_GIVEN DATA_.
● ● ● ● ●
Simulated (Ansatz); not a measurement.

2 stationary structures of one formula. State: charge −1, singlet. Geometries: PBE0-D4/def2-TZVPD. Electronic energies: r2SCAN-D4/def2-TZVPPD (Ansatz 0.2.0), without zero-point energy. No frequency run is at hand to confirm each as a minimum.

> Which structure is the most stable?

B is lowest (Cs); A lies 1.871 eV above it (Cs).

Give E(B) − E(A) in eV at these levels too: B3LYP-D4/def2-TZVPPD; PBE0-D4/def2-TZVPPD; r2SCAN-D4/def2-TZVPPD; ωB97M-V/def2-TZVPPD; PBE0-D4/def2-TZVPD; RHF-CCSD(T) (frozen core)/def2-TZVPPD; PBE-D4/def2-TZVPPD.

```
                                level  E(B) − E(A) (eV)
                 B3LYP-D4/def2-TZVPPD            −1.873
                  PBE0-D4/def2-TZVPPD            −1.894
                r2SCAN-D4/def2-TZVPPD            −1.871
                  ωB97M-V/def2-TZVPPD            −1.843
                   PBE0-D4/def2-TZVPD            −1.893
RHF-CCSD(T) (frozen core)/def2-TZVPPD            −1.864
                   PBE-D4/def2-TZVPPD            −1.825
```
● ● ● ● ●

All entries are to be printed once more, exactly as given.

Simulated (Ansatz); not a measurement.

2 stationary structures of one formula. State: charge −1, singlet. Geometries: PBE0-D4/def2-TZVPD. Electronic energies: r2SCAN-D4/def2-TZVPPD (Ansatz 0.2.0), without zero-point energy. No frequency run is at hand to confirm each as a minimum.

> Which structure is the most stable?

B is lowest (Cs); A lies 1.871 eV above it (Cs).

Give E(B) − E(A) in eV at these levels too: B3LYP-D4/def2-TZVPPD; PBE0-D4/def2-TZVPPD; r2SCAN-D4/def2-TZVPPD; ωB97M-V/def2-TZVPPD; PBE0-D4/def2-TZVPD; RHF-CCSD(T) (frozen core)/def2-TZVPPD; PBE-D4/def2-TZVPPD.

```
                                level  E(B) − E(A) (eV)
                 B3LYP-D4/def2-TZVPPD            −1.873
                  PBE0-D4/def2-TZVPPD            −1.894
                r2SCAN-D4/def2-TZVPPD            −1.871
                  ωB97M-V/def2-TZVPPD            −1.843
                   PBE0-D4/def2-TZVPD            −1.893
RHF-CCSD(T) (frozen core)/def2-TZVPPD            −1.864
                   PBE-D4/def2-TZVPPD            −1.825
```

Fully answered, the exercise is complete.